> Assigned task
Quote every entry word for word.

> Material provided
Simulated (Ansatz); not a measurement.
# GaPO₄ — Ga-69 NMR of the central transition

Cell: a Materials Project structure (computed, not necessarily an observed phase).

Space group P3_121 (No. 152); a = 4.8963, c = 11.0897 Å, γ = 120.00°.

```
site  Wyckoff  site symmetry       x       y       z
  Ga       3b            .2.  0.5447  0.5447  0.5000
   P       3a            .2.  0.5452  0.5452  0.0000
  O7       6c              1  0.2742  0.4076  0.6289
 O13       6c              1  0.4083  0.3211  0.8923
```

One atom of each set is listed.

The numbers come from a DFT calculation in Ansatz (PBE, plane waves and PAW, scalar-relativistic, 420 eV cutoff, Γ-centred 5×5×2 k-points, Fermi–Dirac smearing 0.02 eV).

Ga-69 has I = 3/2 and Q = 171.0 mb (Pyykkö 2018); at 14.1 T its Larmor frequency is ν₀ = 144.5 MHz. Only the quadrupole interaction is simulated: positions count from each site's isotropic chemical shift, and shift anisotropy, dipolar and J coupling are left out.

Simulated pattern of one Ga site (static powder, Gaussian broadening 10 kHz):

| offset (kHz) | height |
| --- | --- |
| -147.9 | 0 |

> Exercise output
Simulated (Ansatz); not a measurement.
# GaPO₄ — Ga-69 NMR of the central transition

Cell: a Materials Project structure (computed, not necessarily an observed phase).

Space group P3_121 (No. 152); a = 4.8963, c = 11.0897 Å, γ = 120.00°.

```
site  Wyckoff  site symmetry       x       y       z
  Ga       3b            .2.  0.5447  0.5447  0.5000
   P       3a            .2.  0.5452  0.5452  0.0000
  O7       6c              1  0.2742  0.4076  0.6289
 O13       6c              1  0.4083  0.3211  0.8923
```

One atom of each set is listed.

The numbers come from a DFT calculation in Ansatz (PBE, plane waves and PAW, scalar-relativistic, 420 eV cutoff, Γ-centred 5×5×2 k-points, Fermi–Dirac smearing 0.02 eV).

Ga-69 has I = 3/2 and Q = 171.0 mb (Pyykkö 2018); at 14.1 T its Larmor frequency is ν₀ = 144.5 MHz. Only the quadrupole interaction is simulated: positions count from each site's isotropic chemical shift, and shift anisotropy, dipolar and J coupling are left out.

Simulated pattern of one Ga site (static powder, Gaussian broadening 10 kHz):

| offset (kHz) | height |
| --- | --- |
| -147.9 | 0 |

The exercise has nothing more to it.